Excerpted records →
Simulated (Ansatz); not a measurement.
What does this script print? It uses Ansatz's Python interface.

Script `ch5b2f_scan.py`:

Work item → Copy the data above in its entirety, exactly as given.

Response area →
Simulated (Ansatz); not a measurement.
What does this script print? It uses Ansatz's Python interface.

Script `ch5b2f_scan.py`:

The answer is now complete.